* _Dataset excerpts_
══════
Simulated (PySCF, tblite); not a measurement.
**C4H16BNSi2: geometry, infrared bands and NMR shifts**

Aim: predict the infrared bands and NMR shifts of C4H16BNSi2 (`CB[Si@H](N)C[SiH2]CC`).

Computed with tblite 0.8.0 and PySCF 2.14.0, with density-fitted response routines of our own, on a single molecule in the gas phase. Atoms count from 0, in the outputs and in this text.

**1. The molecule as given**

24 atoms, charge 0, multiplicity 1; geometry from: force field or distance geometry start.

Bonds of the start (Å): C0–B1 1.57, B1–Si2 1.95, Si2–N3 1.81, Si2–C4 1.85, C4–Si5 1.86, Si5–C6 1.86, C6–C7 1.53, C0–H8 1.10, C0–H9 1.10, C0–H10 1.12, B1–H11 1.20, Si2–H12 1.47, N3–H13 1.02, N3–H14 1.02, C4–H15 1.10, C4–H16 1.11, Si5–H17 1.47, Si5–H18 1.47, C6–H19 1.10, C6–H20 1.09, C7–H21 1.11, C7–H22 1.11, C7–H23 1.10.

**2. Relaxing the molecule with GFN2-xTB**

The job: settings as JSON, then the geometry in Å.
══════

* _Assigned task_
Repeat word for word the lines above that run from the line containing "Bonds of the" through the line containing "molecule with GFN2-xTB**", both ends included, and nothing else.

* _Worked solution_
Bonds of the start (Å): C0–B1 1.57, B1–Si2 1.95, Si2–N3 1.81, Si2–C4 1.85, C4–Si5 1.86, Si5–C6 1.86, C6–C7 1.53, C0–H8 1.10, C0–H9 1.10, C0–H10 1.12, B1–H11 1.20, Si2–H12 1.47, N3–H13 1.02, N3–H14 1.02, C4–H15 1.10, C4–H16 1.11, Si5–H17 1.47, Si5–H18 1.47, C6–H19 1.10, C6–H20 1.09, C7–H21 1.11, C7–H22 1.11, C7–H23 1.10.

**2. Relaxing the molecule with GFN2-xTB**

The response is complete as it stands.